• _Given records_:
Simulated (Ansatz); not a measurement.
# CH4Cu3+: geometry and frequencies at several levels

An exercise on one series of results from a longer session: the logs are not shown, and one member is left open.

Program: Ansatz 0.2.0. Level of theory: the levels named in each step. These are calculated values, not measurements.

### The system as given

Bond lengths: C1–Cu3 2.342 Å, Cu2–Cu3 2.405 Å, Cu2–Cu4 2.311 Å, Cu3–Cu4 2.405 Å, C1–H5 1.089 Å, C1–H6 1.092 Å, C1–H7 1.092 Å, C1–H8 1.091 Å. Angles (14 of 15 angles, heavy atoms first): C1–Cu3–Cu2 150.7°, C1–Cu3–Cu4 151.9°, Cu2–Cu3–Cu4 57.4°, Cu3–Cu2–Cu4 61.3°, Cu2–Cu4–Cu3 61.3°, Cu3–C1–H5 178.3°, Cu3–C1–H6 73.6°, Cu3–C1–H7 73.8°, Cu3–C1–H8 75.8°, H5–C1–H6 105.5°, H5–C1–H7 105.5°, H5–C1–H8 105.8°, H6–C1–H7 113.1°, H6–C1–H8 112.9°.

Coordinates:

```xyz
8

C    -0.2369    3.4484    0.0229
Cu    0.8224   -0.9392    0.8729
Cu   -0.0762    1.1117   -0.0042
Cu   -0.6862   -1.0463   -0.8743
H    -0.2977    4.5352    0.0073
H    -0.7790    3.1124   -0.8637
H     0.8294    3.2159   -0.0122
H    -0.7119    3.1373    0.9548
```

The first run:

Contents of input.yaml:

• _Assignment_: Output all of the data in full, exactly as given.

• _Problem solution_:
Simulated (Ansatz); not a measurement.
# CH4Cu3+: geometry and frequencies at several levels

An exercise on one series of results from a longer session: the logs are not shown, and one member is left open.

Program: Ansatz 0.2.0. Level of theory: the levels named in each step. These are calculated values, not measurements.

### The system as given

Bond lengths: C1–Cu3 2.342 Å, Cu2–Cu3 2.405 Å, Cu2–Cu4 2.311 Å, Cu3–Cu4 2.405 Å, C1–H5 1.089 Å, C1–H6 1.092 Å, C1–H7 1.092 Å, C1–H8 1.091 Å. Angles (14 of 15 angles, heavy atoms first): C1–Cu3–Cu2 150.7°, C1–Cu3–Cu4 151.9°, Cu2–Cu3–Cu4 57.4°, Cu3–Cu2–Cu4 61.3°, Cu2–Cu4–Cu3 61.3°, Cu3–C1–H5 178.3°, Cu3–C1–H6 73.6°, Cu3–C1–H7 73.8°, Cu3–C1–H8 75.8°, H5–C1–H6 105.5°, H5–C1–H7 105.5°, H5–C1–H8 105.8°, H6–C1–H7 113.1°, H6–C1–H8 112.9°.

Coordinates:

```xyz
8

C    -0.2369    3.4484    0.0229
Cu    0.8224   -0.9392    0.8729
Cu   -0.0762    1.1117   -0.0042
Cu   -0.6862   -1.0463   -0.8743
H    -0.2977    4.5352    0.0073
H    -0.7790    3.1124   -0.8637
H     0.8294    3.2159   -0.0122
H    -0.7119    3.1373    0.9548
```

The first run:

Contents of input.yaml:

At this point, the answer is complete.